_REQUIREMENT_.
After finding the line containing "# MoTe₂: electron bands" below, please output that line and each following one through the line containing "Three layers of", exactly as written.

_EXERCISE DATA_.
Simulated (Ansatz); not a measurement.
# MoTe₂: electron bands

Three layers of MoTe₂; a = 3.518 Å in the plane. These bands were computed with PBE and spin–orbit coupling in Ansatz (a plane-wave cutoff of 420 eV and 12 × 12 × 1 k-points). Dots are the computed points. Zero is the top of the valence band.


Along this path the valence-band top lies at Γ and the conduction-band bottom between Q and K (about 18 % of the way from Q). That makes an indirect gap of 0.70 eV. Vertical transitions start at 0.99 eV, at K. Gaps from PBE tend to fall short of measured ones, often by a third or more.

_EXERCISE OUTPUT_.
# MoTe₂: electron bands

Three layers of MoTe₂; a = 3.518 Å in the plane. These bands were computed with PBE and spin–orbit coupling in Ansatz (a plane-wave cutoff of 420 eV and 12 × 12 × 1 k-points). Dots are the computed points. Zero is the top of the valence band.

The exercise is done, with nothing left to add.